**Provided material:**
····················

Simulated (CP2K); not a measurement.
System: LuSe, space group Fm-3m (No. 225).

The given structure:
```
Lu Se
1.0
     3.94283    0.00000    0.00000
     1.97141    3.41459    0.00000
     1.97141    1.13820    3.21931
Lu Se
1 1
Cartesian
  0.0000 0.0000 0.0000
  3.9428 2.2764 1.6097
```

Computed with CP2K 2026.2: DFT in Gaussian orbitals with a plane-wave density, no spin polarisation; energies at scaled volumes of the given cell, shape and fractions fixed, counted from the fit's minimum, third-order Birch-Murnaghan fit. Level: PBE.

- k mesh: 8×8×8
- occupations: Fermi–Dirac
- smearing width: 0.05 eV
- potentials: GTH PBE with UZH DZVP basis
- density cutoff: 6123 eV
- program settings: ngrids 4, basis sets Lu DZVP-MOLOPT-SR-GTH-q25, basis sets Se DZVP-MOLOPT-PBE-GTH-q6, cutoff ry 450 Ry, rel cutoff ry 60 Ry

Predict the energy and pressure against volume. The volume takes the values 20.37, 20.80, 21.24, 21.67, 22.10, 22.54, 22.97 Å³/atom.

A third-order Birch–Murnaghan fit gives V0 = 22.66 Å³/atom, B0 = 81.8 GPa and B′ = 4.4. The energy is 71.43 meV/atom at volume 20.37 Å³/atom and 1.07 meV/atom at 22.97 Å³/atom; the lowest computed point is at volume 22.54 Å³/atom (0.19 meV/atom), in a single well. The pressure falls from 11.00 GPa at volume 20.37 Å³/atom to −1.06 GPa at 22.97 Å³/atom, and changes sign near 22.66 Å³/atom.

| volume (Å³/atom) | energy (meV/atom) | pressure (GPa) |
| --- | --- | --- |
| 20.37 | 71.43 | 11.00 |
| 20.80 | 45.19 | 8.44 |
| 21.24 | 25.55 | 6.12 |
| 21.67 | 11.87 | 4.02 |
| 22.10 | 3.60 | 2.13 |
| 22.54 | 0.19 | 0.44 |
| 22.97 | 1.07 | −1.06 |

····················

**Task item:**
Each line from the beginning of the listing up to the line where "0.19 | 0.44 |" appears needs to be given again exactly; please add nothing else.

**Response box:**
Simulated (CP2K); not a measurement.
System: LuSe, space group Fm-3m (No. 225).

The given structure:
```
Lu Se
1.0
     3.94283    0.00000    0.00000
     1.97141    3.41459    0.00000
     1.97141    1.13820    3.21931
Lu Se
1 1
Cartesian
  0.0000 0.0000 0.0000
  3.9428 2.2764 1.6097
```

Computed with CP2K 2026.2: DFT in Gaussian orbitals with a plane-wave density, no spin polarisation; energies at scaled volumes of the given cell, shape and fractions fixed, counted from the fit's minimum, third-order Birch-Murnaghan fit. Level: PBE.

- k mesh: 8×8×8
- occupations: Fermi–Dirac
- smearing width: 0.05 eV
- potentials: GTH PBE with UZH DZVP basis
- density cutoff: 6123 eV
- program settings: ngrids 4, basis sets Lu DZVP-MOLOPT-SR-GTH-q25, basis sets Se DZVP-MOLOPT-PBE-GTH-q6, cutoff ry 450 Ry, rel cutoff ry 60 Ry

Predict the energy and pressure against volume. The volume takes the values 20.37, 20.80, 21.24, 21.67, 22.10, 22.54, 22.97 Å³/atom.

A third-order Birch–Murnaghan fit gives V0 = 22.66 Å³/atom, B0 = 81.8 GPa and B′ = 4.4. The energy is 71.43 meV/atom at volume 20.37 Å³/atom and 1.07 meV/atom at 22.97 Å³/atom; the lowest computed point is at volume 22.54 Å³/atom (0.19 meV/atom), in a single well. The pressure falls from 11.00 GPa at volume 20.37 Å³/atom to −1.06 GPa at 22.97 Å³/atom, and changes sign near 22.66 Å³/atom.

| volume (Å³/atom) | energy (meV/atom) | pressure (GPa) |
| --- | --- | --- |
| 20.37 | 71.43 | 11.00 |
| 20.80 | 45.19 | 8.44 |
| 21.24 | 25.55 | 6.12 |
| 21.67 | 11.87 | 4.02 |
| 22.10 | 3.60 | 2.13 |
| 22.54 | 0.19 | 0.44 |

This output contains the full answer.